Start of Extracted information

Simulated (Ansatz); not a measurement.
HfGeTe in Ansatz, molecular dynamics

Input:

End of Extracted information

Work request — Set down every entry again, exactly as written.

Solution —
Simulated (Ansatz); not a measurement.
HfGeTe in Ansatz, molecular dynamics

Input:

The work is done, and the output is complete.